**Entries supplied:**
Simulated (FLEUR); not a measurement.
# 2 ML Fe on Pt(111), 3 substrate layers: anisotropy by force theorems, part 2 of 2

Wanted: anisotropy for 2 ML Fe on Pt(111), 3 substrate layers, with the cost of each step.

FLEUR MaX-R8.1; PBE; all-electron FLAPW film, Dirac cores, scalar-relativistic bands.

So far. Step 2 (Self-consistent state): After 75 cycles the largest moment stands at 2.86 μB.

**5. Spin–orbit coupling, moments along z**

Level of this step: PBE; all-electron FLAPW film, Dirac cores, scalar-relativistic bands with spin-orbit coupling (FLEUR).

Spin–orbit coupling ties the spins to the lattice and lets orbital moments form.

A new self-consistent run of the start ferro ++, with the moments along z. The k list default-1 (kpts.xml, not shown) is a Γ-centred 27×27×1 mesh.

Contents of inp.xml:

**Work order:** Could you output every record above exactly as written?

**Result:**
Simulated (FLEUR); not a measurement.
# 2 ML Fe on Pt(111), 3 substrate layers: anisotropy by force theorems, part 2 of 2

Wanted: anisotropy for 2 ML Fe on Pt(111), 3 substrate layers, with the cost of each step.

FLEUR MaX-R8.1; PBE; all-electron FLAPW film, Dirac cores, scalar-relativistic bands.

So far. Step 2 (Self-consistent state): After 75 cycles the largest moment stands at 2.86 μB.

**5. Spin–orbit coupling, moments along z**

Level of this step: PBE; all-electron FLAPW film, Dirac cores, scalar-relativistic bands with spin-orbit coupling (FLEUR).

Spin–orbit coupling ties the spins to the lattice and lets orbital moments form.

A new self-consistent run of the start ferro ++, with the moments along z. The k list default-1 (kpts.xml, not shown) is a Γ-centred 27×27×1 mesh.

Contents of inp.xml:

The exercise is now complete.